- _Material supplied_
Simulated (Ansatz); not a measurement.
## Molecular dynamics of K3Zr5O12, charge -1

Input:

- _Action item_
Reprint the data above from the opening line to the line holding "## Molecular dynamics of K3Zr5O12, charge -1", inclusive, and nothing else.

- _Expected answer_
Simulated (Ansatz); not a measurement.
## Molecular dynamics of K3Zr5O12, charge -1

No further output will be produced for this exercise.